> [ENTRIES SUPPLIED]:
━━━━━━━━━━━━━━━━━━━━━━━━━━━━━━

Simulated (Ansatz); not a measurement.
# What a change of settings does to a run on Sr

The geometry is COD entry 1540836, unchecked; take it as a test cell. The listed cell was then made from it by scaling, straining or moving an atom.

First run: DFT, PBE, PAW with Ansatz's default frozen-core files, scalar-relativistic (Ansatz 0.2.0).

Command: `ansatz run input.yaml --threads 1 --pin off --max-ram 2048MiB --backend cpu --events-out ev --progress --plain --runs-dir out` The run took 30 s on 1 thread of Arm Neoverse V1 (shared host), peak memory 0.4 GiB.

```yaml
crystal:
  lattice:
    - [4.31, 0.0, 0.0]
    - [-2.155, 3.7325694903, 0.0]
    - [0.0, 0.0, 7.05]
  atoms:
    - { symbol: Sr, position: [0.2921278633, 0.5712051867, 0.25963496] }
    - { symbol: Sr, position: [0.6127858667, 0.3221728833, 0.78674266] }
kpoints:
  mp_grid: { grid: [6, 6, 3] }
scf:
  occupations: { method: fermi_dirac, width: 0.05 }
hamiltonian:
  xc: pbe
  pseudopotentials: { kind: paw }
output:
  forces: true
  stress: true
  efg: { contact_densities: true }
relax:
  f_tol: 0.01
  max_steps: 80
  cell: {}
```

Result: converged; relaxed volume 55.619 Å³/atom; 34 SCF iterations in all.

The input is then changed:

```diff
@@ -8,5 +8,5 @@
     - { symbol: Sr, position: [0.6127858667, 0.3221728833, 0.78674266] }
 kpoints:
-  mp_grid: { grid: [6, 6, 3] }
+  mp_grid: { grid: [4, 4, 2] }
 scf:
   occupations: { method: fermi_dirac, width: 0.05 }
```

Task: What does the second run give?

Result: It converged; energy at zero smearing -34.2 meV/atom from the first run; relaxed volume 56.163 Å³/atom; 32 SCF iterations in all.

━━━━━━━━━━━━━━━━━━━━━━━━━━━━━━

Start at the first line of the entries above. Set down each line exactly through the one with "The geometry is", and stop there.

Simulated (Ansatz); not a measurement.
# What a change of settings does to a run on Sr

The geometry is COD entry 1540836, unchecked; take it as a test cell. The listed cell was then made from it by scaling, straining or moving an atom.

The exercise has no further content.